__Assignment__. Set down a word-for-word copy of the data below, limited to the lines from the first through the line with "## (2) Optimising the geometry with GFN2-xTB".

********

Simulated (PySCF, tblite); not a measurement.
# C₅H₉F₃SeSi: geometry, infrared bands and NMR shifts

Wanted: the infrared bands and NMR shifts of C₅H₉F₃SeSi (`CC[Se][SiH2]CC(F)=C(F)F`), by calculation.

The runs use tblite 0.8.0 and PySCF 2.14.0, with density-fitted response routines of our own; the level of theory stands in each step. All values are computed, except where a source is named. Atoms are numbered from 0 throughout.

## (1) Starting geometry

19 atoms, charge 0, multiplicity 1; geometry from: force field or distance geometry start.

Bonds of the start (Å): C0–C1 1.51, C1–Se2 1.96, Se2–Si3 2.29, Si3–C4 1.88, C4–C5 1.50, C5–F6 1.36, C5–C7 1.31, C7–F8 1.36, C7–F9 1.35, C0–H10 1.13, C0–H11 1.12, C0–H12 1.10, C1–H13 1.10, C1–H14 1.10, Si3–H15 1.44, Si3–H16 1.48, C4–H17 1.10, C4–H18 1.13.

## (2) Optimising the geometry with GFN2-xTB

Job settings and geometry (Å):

********

__Answer box__.
Simulated (PySCF, tblite); not a measurement.
# C₅H₉F₃SeSi: geometry, infrared bands and NMR shifts

Wanted: the infrared bands and NMR shifts of C₅H₉F₃SeSi (`CC[Se][SiH2]CC(F)=C(F)F`), by calculation.

The runs use tblite 0.8.0 and PySCF 2.14.0, with density-fitted response routines of our own; the level of theory stands in each step. All values are computed, except where a source is named. Atoms are numbered from 0 throughout.

## (1) Starting geometry

19 atoms, charge 0, multiplicity 1; geometry from: force field or distance geometry start.

Bonds of the start (Å): C0–C1 1.51, C1–Se2 1.96, Se2–Si3 2.29, Si3–C4 1.88, C4–C5 1.50, C5–F6 1.36, C5–C7 1.31, C7–F8 1.36, C7–F9 1.35, C0–H10 1.13, C0–H11 1.12, C0–H12 1.10, C1–H13 1.10, C1–H14 1.10, Si3–H15 1.44, Si3–H16 1.48, C4–H17 1.10, C4–H18 1.13.

## (2) Optimising the geometry with GFN2-xTB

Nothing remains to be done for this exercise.